■ **Extracted records**:
● ● ●
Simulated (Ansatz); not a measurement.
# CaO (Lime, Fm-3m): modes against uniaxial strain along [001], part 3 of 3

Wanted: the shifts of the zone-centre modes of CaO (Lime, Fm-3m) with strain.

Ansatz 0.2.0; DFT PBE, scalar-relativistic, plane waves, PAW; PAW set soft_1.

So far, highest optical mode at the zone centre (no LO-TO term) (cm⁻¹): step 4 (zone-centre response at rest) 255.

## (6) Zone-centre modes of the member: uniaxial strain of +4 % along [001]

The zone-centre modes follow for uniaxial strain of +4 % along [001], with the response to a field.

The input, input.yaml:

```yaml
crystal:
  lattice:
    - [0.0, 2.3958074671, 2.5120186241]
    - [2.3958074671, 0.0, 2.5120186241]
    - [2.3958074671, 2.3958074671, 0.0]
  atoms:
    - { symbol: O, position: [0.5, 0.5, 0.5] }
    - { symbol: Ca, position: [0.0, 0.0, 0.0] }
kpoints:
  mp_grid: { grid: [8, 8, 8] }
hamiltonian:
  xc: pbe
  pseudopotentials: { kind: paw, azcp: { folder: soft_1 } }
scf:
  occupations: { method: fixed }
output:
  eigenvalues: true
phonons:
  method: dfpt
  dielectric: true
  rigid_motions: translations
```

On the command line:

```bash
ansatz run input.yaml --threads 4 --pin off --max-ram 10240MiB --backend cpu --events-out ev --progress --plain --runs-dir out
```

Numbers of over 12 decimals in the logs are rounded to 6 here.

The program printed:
● ● ●

■ **Brief**: From the line that has "On the command" through the line that has "Numbers of over", copy every line exactly as it appears above, and leave out all others.

■ **Exercise solution**:
On the command line:

```bash
ansatz run input.yaml --threads 4 --pin off --max-ram 10240MiB --backend cpu --events-out ev --progress --plain --runs-dir out
```

Numbers of over 12 decimals in the logs are rounded to 6 here.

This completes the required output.